**Assignment**
Reproduce all the entries exactly.

**The data**
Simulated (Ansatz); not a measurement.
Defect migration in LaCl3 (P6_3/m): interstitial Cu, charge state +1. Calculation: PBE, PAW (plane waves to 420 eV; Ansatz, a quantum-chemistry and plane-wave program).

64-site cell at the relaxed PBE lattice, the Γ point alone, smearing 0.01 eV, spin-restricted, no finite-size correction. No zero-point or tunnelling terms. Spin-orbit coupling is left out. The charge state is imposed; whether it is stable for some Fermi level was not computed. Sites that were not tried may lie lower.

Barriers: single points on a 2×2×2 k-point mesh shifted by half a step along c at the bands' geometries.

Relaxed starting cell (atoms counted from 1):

**Worked solution**
Simulated (Ansatz); not a measurement.
Defect migration in LaCl3 (P6_3/m): interstitial Cu, charge state +1. Calculation: PBE, PAW (plane waves to 420 eV; Ansatz, a quantum-chemistry and plane-wave program).

64-site cell at the relaxed PBE lattice, the Γ point alone, smearing 0.01 eV, spin-restricted, no finite-size correction. No zero-point or tunnelling terms. Spin-orbit coupling is left out. The charge state is imposed; whether it is stable for some Fermi level was not computed. Sites that were not tried may lie lower.

Barriers: single points on a 2×2×2 k-point mesh shifted by half a step along c at the bands' geometries.

Relaxed starting cell (atoms counted from 1):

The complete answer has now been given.